Work request:
Find the line containing "- Task: single point" in the listing below. Repeat it exactly, along with each following line up to and including the one containing "(Sb, Ti_sv, Ni).".

Provided information:

+++++

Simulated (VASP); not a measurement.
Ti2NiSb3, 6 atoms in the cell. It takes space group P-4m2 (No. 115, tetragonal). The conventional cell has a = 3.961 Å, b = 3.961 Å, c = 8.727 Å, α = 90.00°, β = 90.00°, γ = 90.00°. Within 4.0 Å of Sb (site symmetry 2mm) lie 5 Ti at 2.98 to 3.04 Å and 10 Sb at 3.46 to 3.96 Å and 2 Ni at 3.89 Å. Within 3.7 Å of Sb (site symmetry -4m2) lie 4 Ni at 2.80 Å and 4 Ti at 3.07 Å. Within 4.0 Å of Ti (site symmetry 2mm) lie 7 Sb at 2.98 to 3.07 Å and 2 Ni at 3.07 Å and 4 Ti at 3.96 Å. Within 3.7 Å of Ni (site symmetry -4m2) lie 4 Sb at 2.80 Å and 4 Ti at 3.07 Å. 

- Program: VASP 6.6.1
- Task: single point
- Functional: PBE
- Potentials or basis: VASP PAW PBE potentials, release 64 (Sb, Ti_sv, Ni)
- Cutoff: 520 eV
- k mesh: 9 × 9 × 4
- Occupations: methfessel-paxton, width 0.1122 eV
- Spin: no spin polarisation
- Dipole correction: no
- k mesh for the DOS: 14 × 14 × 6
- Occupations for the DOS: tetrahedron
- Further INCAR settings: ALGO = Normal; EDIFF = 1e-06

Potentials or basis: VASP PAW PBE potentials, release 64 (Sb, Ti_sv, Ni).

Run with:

+++++

Response box:
- Task: single point
- Functional: PBE
- Potentials or basis: VASP PAW PBE potentials, release 64 (Sb, Ti_sv, Ni)
- Cutoff: 520 eV
- k mesh: 9 × 9 × 4
- Occupations: methfessel-paxton, width 0.1122 eV
- Spin: no spin polarisation
- Dipole correction: no
- k mesh for the DOS: 14 × 14 × 6
- Occupations for the DOS: tetrahedron
- Further INCAR settings: ALGO = Normal; EDIFF = 1e-06

Potentials or basis: VASP PAW PBE potentials, release 64 (Sb, Ti_sv, Ni).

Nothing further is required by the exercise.